§ Record extracts
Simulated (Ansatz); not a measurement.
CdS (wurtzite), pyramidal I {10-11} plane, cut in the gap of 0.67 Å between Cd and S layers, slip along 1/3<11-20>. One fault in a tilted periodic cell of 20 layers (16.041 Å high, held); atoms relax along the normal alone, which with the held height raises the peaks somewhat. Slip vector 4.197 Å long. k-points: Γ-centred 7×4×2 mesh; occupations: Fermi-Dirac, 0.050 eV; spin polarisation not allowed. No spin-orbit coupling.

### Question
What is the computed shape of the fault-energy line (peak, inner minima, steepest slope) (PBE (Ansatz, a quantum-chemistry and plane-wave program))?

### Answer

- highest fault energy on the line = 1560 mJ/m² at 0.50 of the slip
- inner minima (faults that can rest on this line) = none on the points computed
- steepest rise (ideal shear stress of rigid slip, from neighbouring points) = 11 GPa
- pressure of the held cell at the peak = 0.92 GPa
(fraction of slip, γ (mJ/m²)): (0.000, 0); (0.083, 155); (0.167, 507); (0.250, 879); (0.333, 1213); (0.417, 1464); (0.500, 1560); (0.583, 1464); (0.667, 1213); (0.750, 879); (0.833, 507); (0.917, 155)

§ Brief
What is needed is an exact copy of all the records.

§ Response box
Simulated (Ansatz); not a measurement.
CdS (wurtzite), pyramidal I {10-11} plane, cut in the gap of 0.67 Å between Cd and S layers, slip along 1/3<11-20>. One fault in a tilted periodic cell of 20 layers (16.041 Å high, held); atoms relax along the normal alone, which with the held height raises the peaks somewhat. Slip vector 4.197 Å long. k-points: Γ-centred 7×4×2 mesh; occupations: Fermi-Dirac, 0.050 eV; spin polarisation not allowed. No spin-orbit coupling.

### Question
What is the computed shape of the fault-energy line (peak, inner minima, steepest slope) (PBE (Ansatz, a quantum-chemistry and plane-wave program))?

### Answer

- highest fault energy on the line = 1560 mJ/m² at 0.50 of the slip
- inner minima (faults that can rest on this line) = none on the points computed
- steepest rise (ideal shear stress of rigid slip, from neighbouring points) = 11 GPa
- pressure of the held cell at the peak = 0.92 GPa
(fraction of slip, γ (mJ/m²)): (0.000, 0); (0.083, 155); (0.167, 507); (0.250, 879); (0.333, 1213); (0.417, 1464); (0.500, 1560); (0.583, 1464); (0.667, 1213); (0.750, 879); (0.833, 507); (0.917, 155)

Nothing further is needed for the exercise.